[INFORMATION]
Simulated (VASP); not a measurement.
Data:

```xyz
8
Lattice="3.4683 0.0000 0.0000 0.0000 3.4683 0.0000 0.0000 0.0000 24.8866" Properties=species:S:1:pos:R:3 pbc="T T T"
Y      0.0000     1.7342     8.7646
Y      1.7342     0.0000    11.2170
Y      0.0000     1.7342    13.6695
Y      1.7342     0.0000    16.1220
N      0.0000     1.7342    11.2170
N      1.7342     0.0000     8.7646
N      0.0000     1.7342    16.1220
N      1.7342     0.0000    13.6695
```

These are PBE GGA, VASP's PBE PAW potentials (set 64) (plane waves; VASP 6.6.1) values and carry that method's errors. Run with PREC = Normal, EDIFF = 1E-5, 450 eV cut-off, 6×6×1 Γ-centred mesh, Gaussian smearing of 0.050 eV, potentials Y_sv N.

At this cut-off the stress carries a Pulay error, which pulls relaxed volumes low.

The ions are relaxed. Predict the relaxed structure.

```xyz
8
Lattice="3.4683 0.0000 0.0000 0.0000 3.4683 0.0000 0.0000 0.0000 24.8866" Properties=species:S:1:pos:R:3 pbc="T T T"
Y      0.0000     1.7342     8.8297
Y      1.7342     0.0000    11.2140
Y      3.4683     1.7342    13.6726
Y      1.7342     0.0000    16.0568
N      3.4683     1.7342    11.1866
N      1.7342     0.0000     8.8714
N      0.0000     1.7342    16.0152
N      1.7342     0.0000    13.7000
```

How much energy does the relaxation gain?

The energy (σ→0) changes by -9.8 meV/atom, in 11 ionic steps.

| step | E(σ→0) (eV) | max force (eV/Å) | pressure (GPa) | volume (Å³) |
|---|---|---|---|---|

[REQUIRED ACTION]
What are the lines above, starting at the one with "At this cut-off" and ending at the one with "volume (Å³) |"? Give them again exactly, and only them.

[RESULT]
At this cut-off the stress carries a Pulay error, which pulls relaxed volumes low.

The ions are relaxed. Predict the relaxed structure.

```xyz
8
Lattice="3.4683 0.0000 0.0000 0.0000 3.4683 0.0000 0.0000 0.0000 24.8866" Properties=species:S:1:pos:R:3 pbc="T T T"
Y      0.0000     1.7342     8.8297
Y      1.7342     0.0000    11.2140
Y      3.4683     1.7342    13.6726
Y      1.7342     0.0000    16.0568
N      3.4683     1.7342    11.1866
N      1.7342     0.0000     8.8714
N      0.0000     1.7342    16.0152
N      1.7342     0.0000    13.7000
```

How much energy does the relaxation gain?

The energy (σ→0) changes by -9.8 meV/atom, in 11 ionic steps.

| step | E(σ→0) (eV) | max force (eV/Å) | pressure (GPa) | volume (Å³) |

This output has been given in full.